Data provided:
================================

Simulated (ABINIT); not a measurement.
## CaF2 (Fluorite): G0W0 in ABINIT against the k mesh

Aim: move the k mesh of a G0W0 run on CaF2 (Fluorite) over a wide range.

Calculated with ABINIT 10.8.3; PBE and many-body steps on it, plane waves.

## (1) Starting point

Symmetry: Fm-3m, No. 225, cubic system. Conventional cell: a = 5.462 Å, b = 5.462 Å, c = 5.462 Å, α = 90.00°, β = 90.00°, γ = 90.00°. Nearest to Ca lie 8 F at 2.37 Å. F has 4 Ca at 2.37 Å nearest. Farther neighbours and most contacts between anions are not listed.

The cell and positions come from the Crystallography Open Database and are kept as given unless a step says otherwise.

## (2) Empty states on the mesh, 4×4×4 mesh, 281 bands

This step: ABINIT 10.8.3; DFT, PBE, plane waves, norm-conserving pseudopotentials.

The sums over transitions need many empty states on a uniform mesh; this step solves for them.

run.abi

================================

Requirement: In full and without change, transcribe the entries.

Your solution:
Simulated (ABINIT); not a measurement.
## CaF2 (Fluorite): G0W0 in ABINIT against the k mesh

Aim: move the k mesh of a G0W0 run on CaF2 (Fluorite) over a wide range.

Calculated with ABINIT 10.8.3; PBE and many-body steps on it, plane waves.

## (1) Starting point

Symmetry: Fm-3m, No. 225, cubic system. Conventional cell: a = 5.462 Å, b = 5.462 Å, c = 5.462 Å, α = 90.00°, β = 90.00°, γ = 90.00°. Nearest to Ca lie 8 F at 2.37 Å. F has 4 Ca at 2.37 Å nearest. Farther neighbours and most contacts between anions are not listed.

The cell and positions come from the Crystallography Open Database and are kept as given unless a step says otherwise.

## (2) Empty states on the mesh, 4×4×4 mesh, 281 bands

This step: ABINIT 10.8.3; DFT, PBE, plane waves, norm-conserving pseudopotentials.

The sums over transitions need many empty states on a uniform mesh; this step solves for them.

run.abi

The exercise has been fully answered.